┌──

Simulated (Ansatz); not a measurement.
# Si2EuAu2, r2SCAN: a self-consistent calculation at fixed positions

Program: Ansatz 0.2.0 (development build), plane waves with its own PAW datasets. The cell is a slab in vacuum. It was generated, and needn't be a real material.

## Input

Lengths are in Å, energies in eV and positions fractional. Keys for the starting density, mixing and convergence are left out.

└──

Requirement: Every line of the listing should be repeated exactly.

Response box:
Simulated (Ansatz); not a measurement.
# Si2EuAu2, r2SCAN: a self-consistent calculation at fixed positions

Program: Ansatz 0.2.0 (development build), plane waves with its own PAW datasets. The cell is a slab in vacuum. It was generated, and needn't be a real material.

## Input

Lengths are in Å, energies in eV and positions fractional. Keys for the starting density, mixing and convergence are left out.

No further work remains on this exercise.